§ Data provided:
====

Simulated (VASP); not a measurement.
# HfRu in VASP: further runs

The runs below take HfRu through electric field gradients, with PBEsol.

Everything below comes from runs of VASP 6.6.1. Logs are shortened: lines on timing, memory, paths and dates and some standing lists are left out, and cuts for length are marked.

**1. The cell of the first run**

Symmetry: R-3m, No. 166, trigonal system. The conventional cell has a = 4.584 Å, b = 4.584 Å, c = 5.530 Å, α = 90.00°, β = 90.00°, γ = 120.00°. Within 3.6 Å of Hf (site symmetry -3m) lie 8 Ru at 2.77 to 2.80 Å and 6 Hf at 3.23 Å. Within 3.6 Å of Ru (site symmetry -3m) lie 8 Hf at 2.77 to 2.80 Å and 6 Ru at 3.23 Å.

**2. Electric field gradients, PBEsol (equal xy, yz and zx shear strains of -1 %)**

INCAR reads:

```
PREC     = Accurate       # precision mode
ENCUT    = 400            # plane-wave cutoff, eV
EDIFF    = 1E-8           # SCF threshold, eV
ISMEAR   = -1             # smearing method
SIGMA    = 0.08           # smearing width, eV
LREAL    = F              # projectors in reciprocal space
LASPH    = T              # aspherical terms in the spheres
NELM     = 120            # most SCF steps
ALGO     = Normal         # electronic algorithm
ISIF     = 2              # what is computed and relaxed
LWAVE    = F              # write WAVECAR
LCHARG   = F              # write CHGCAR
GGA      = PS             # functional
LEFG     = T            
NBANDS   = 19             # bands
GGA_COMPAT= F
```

====

§ Required action:
Whole listing, every line: reproduce it exactly.

§ Worked solution:
Simulated (VASP); not a measurement.
# HfRu in VASP: further runs

The runs below take HfRu through electric field gradients, with PBEsol.

Everything below comes from runs of VASP 6.6.1. Logs are shortened: lines on timing, memory, paths and dates and some standing lists are left out, and cuts for length are marked.

**1. The cell of the first run**

Symmetry: R-3m, No. 166, trigonal system. The conventional cell has a = 4.584 Å, b = 4.584 Å, c = 5.530 Å, α = 90.00°, β = 90.00°, γ = 120.00°. Within 3.6 Å of Hf (site symmetry -3m) lie 8 Ru at 2.77 to 2.80 Å and 6 Hf at 3.23 Å. Within 3.6 Å of Ru (site symmetry -3m) lie 8 Hf at 2.77 to 2.80 Å and 6 Ru at 3.23 Å.

**2. Electric field gradients, PBEsol (equal xy, yz and zx shear strains of -1 %)**

INCAR reads:

```
PREC     = Accurate       # precision mode
ENCUT    = 400            # plane-wave cutoff, eV
EDIFF    = 1E-8           # SCF threshold, eV
ISMEAR   = -1             # smearing method
SIGMA    = 0.08           # smearing width, eV
LREAL    = F              # projectors in reciprocal space
LASPH    = T              # aspherical terms in the spheres
NELM     = 120            # most SCF steps
ALGO     = Normal         # electronic algorithm
ISIF     = 2              # what is computed and relaxed
LWAVE    = F              # write WAVECAR
LCHARG   = F              # write CHGCAR
GGA      = PS             # functional
LEFG     = T            
NBANDS   = 19             # bands
GGA_COMPAT= F
```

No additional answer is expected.